——

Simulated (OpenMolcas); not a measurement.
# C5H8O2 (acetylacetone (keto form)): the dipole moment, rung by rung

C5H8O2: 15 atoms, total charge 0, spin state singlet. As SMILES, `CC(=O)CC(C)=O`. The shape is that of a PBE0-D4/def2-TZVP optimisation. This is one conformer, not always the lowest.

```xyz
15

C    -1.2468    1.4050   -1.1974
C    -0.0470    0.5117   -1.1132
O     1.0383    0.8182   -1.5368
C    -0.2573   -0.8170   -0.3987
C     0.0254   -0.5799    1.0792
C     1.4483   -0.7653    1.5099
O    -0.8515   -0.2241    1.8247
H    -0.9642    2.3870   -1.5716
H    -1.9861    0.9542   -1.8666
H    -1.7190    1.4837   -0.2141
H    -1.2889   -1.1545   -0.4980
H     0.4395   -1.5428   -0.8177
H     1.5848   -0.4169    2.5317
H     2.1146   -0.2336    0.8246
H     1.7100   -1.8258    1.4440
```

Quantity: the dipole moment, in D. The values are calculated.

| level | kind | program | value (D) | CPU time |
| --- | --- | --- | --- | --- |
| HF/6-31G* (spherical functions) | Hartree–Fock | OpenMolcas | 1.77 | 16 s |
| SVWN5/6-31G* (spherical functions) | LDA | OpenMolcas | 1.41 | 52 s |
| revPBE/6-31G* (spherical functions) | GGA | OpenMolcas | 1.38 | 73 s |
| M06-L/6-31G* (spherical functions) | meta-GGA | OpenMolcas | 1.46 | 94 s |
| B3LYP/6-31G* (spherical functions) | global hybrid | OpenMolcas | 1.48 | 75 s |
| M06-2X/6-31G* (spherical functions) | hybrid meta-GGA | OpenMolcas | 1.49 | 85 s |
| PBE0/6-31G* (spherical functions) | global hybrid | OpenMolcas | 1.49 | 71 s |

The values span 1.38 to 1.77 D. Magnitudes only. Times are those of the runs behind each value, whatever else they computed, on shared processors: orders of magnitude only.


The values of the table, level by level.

——

[EXERCISE] Start at the first line of the material. Reproduce every line exactly, ending with the line that holds "The values span".

[ANSWER SPACE]
Simulated (OpenMolcas); not a measurement.
# C5H8O2 (acetylacetone (keto form)): the dipole moment, rung by rung

C5H8O2: 15 atoms, total charge 0, spin state singlet. As SMILES, `CC(=O)CC(C)=O`. The shape is that of a PBE0-D4/def2-TZVP optimisation. This is one conformer, not always the lowest.

```xyz
15

C    -1.2468    1.4050   -1.1974
C    -0.0470    0.5117   -1.1132
O     1.0383    0.8182   -1.5368
C    -0.2573   -0.8170   -0.3987
C     0.0254   -0.5799    1.0792
C     1.4483   -0.7653    1.5099
O    -0.8515   -0.2241    1.8247
H    -0.9642    2.3870   -1.5716
H    -1.9861    0.9542   -1.8666
H    -1.7190    1.4837   -0.2141
H    -1.2889   -1.1545   -0.4980
H     0.4395   -1.5428   -0.8177
H     1.5848   -0.4169    2.5317
H     2.1146   -0.2336    0.8246
H     1.7100   -1.8258    1.4440
```

Quantity: the dipole moment, in D. The values are calculated.

| level | kind | program | value (D) | CPU time |
| --- | --- | --- | --- | --- |
| HF/6-31G* (spherical functions) | Hartree–Fock | OpenMolcas | 1.77 | 16 s |
| SVWN5/6-31G* (spherical functions) | LDA | OpenMolcas | 1.41 | 52 s |
| revPBE/6-31G* (spherical functions) | GGA | OpenMolcas | 1.38 | 73 s |
| M06-L/6-31G* (spherical functions) | meta-GGA | OpenMolcas | 1.46 | 94 s |
| B3LYP/6-31G* (spherical functions) | global hybrid | OpenMolcas | 1.48 | 75 s |
| M06-2X/6-31G* (spherical functions) | hybrid meta-GGA | OpenMolcas | 1.49 | 85 s |
| PBE0/6-31G* (spherical functions) | global hybrid | OpenMolcas | 1.49 | 71 s |

The values span 1.38 to 1.77 D. Magnitudes only. Times are those of the runs behind each value, whatever else they computed, on shared processors: orders of magnitude only.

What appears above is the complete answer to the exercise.